Action item: All records are to be printed again exactly as they appear.

◇ ◇ ◇ ◇

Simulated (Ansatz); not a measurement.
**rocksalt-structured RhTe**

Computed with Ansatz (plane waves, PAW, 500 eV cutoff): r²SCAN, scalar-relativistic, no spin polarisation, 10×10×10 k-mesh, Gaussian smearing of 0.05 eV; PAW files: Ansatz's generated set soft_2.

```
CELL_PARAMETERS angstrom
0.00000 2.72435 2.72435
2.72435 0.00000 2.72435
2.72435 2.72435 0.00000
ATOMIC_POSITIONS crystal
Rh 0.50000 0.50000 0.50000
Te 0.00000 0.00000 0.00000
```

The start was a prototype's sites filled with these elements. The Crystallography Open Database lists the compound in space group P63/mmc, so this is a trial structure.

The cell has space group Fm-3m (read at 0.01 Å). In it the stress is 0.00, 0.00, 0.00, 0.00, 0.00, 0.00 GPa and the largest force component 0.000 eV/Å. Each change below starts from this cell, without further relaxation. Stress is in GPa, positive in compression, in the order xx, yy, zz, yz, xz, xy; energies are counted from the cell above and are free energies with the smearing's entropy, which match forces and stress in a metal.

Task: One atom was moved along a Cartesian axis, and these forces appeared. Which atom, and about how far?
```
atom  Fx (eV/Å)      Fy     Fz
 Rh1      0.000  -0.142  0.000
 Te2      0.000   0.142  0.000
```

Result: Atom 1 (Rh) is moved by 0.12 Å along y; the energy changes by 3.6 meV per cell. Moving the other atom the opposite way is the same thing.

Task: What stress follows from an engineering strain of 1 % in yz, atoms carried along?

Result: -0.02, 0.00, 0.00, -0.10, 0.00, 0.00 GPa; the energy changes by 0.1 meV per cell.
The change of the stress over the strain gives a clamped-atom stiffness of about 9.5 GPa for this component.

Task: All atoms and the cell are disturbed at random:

◇ ◇ ◇ ◇

Reply:
Simulated (Ansatz); not a measurement.
**rocksalt-structured RhTe**

Computed with Ansatz (plane waves, PAW, 500 eV cutoff): r²SCAN, scalar-relativistic, no spin polarisation, 10×10×10 k-mesh, Gaussian smearing of 0.05 eV; PAW files: Ansatz's generated set soft_2.

```
CELL_PARAMETERS angstrom
0.00000 2.72435 2.72435
2.72435 0.00000 2.72435
2.72435 2.72435 0.00000
ATOMIC_POSITIONS crystal
Rh 0.50000 0.50000 0.50000
Te 0.00000 0.00000 0.00000
```

The start was a prototype's sites filled with these elements. The Crystallography Open Database lists the compound in space group P63/mmc, so this is a trial structure.

The cell has space group Fm-3m (read at 0.01 Å). In it the stress is 0.00, 0.00, 0.00, 0.00, 0.00, 0.00 GPa and the largest force component 0.000 eV/Å. Each change below starts from this cell, without further relaxation. Stress is in GPa, positive in compression, in the order xx, yy, zz, yz, xz, xy; energies are counted from the cell above and are free energies with the smearing's entropy, which match forces and stress in a metal.

Task: One atom was moved along a Cartesian axis, and these forces appeared. Which atom, and about how far?
```
atom  Fx (eV/Å)      Fy     Fz
 Rh1      0.000  -0.142  0.000
 Te2      0.000   0.142  0.000
```

Result: Atom 1 (Rh) is moved by 0.12 Å along y; the energy changes by 3.6 meV per cell. Moving the other atom the opposite way is the same thing.

Task: What stress follows from an engineering strain of 1 % in yz, atoms carried along?

Result: -0.02, 0.00, 0.00, -0.10, 0.00, 0.00 GPa; the energy changes by 0.1 meV per cell.
The change of the stress over the strain gives a clamped-atom stiffness of about 9.5 GPa for this component.

Task: All atoms and the cell are disturbed at random:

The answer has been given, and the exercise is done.